--------------------------------------------------

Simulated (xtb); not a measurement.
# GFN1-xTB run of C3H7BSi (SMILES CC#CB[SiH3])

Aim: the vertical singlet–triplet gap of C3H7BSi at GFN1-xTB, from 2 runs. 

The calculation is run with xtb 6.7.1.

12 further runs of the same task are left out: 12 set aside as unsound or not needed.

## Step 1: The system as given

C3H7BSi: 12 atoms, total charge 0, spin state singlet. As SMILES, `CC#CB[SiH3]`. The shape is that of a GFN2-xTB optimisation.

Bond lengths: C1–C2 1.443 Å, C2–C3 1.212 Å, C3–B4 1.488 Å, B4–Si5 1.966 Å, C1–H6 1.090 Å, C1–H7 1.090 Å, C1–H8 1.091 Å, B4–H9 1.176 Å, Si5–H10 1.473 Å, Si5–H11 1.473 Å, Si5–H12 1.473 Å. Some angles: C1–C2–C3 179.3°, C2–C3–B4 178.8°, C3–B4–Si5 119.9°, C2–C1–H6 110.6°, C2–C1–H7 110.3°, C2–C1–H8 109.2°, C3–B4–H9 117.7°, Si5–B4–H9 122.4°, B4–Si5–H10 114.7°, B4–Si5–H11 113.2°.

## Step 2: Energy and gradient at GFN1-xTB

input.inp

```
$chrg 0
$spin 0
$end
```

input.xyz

--------------------------------------------------

**ACTIVITY:** Write down again the exact lines running from the beginning of the data to the line containing "## Step 1: The system as given", with both ends included.

**EXERCISE RESULT:**
Simulated (xtb); not a measurement.
# GFN1-xTB run of C3H7BSi (SMILES CC#CB[SiH3])

Aim: the vertical singlet–triplet gap of C3H7BSi at GFN1-xTB, from 2 runs. 

The calculation is run with xtb 6.7.1.

12 further runs of the same task are left out: 12 set aside as unsound or not needed.

## Step 1: The system as given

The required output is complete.